| REQUIREMENT |
When you write out the records, keep every line exactly as it is.

---- RECORD SET
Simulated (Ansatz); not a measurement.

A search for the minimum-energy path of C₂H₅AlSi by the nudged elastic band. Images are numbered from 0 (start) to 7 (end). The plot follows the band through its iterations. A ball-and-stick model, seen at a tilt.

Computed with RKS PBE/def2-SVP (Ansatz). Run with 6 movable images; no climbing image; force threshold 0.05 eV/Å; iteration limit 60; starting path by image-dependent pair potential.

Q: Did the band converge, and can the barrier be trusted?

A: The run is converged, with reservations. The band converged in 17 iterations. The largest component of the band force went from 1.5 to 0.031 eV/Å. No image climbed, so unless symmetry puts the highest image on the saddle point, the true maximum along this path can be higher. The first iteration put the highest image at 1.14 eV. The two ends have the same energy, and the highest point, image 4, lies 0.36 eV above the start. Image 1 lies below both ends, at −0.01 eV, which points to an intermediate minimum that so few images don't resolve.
--------

| EXERCISE SOLUTION |
Simulated (Ansatz); not a measurement.

A search for the minimum-energy path of C₂H₅AlSi by the nudged elastic band. Images are numbered from 0 (start) to 7 (end). The plot follows the band through its iterations. A ball-and-stick model, seen at a tilt.

Computed with RKS PBE/def2-SVP (Ansatz). Run with 6 movable images; no climbing image; force threshold 0.05 eV/Å; iteration limit 60; starting path by image-dependent pair potential.

Q: Did the band converge, and can the barrier be trusted?

A: The run is converged, with reservations. The band converged in 17 iterations. The largest component of the band force went from 1.5 to 0.031 eV/Å. No image climbed, so unless symmetry puts the highest image on the saddle point, the true maximum along this path can be higher. The first iteration put the highest image at 1.14 eV. The two ends have the same energy, and the highest point, image 4, lies 0.36 eV above the start. Image 1 lies below both ends, at −0.01 eV, which points to an intermediate minimum that so few images don't resolve.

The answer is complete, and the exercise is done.